■ **EXCERPTED DATA**:
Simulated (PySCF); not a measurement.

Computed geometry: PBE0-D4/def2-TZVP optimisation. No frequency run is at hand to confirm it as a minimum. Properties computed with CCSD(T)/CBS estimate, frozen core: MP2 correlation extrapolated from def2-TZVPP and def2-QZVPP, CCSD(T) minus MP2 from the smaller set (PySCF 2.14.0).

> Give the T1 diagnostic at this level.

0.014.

■ **ASSIGNMENT**: Each record should be repeated in full, exactly as it is written.

■ **RESPONSE BOX**:
Simulated (PySCF); not a measurement.

Computed geometry: PBE0-D4/def2-TZVP optimisation. No frequency run is at hand to confirm it as a minimum. Properties computed with CCSD(T)/CBS estimate, frozen core: MP2 correlation extrapolated from def2-TZVPP and def2-QZVPP, CCSD(T) minus MP2 from the smaller set (PySCF 2.14.0).

> Give the T1 diagnostic at this level.

0.014.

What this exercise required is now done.